→ **Action item**:
Extract, unchanged, each line of the listing below from its first line through the line that contains "Linear response at", inclusive, and nothing else.

___ Provided records

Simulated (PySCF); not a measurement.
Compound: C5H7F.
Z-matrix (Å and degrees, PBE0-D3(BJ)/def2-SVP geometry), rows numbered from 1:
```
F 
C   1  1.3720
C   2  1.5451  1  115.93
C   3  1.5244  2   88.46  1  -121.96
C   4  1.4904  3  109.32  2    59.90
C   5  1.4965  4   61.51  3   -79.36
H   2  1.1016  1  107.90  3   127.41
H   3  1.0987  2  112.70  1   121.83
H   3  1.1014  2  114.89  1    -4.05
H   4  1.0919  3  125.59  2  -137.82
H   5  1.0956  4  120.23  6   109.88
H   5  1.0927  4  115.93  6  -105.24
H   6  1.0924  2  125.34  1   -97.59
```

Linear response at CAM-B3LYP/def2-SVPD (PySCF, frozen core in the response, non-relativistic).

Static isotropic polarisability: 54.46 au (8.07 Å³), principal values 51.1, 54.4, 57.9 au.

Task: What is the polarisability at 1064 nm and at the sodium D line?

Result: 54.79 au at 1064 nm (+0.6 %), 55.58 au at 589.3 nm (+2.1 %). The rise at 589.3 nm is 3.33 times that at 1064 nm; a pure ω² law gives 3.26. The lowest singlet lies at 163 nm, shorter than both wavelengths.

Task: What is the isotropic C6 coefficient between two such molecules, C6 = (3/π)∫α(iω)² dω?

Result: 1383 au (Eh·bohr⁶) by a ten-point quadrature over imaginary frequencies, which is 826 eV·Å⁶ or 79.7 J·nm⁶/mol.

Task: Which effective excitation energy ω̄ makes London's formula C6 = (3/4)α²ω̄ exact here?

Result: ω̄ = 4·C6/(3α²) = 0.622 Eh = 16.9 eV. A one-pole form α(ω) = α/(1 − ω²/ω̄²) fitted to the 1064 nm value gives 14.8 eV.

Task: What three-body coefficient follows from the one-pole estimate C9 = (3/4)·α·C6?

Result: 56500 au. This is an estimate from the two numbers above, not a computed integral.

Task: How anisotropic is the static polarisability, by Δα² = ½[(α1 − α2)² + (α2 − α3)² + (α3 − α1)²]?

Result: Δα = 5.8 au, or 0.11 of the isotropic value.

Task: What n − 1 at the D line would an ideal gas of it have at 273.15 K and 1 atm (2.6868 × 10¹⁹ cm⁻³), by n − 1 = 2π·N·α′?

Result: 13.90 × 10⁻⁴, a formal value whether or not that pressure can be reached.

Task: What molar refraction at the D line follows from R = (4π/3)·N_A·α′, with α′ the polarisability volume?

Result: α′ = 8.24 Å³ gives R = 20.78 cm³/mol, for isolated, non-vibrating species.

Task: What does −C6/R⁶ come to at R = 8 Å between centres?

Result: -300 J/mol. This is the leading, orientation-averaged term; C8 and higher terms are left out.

______

→ **Answer section**:
Simulated (PySCF); not a measurement.
Compound: C5H7F.
Z-matrix (Å and degrees, PBE0-D3(BJ)/def2-SVP geometry), rows numbered from 1:
```
F 
C   1  1.3720
C   2  1.5451  1  115.93
C   3  1.5244  2   88.46  1  -121.96
C   4  1.4904  3  109.32  2    59.90
C   5  1.4965  4   61.51  3   -79.36
H   2  1.1016  1  107.90  3   127.41
H   3  1.0987  2  112.70  1   121.83
H   3  1.1014  2  114.89  1    -4.05
H   4  1.0919  3  125.59  2  -137.82
H   5  1.0956  4  120.23  6   109.88
H   5  1.0927  4  115.93  6  -105.24
H   6  1.0924  2  125.34  1   -97.59
```

Linear response at CAM-B3LYP/def2-SVPD (PySCF, frozen core in the response, non-relativistic).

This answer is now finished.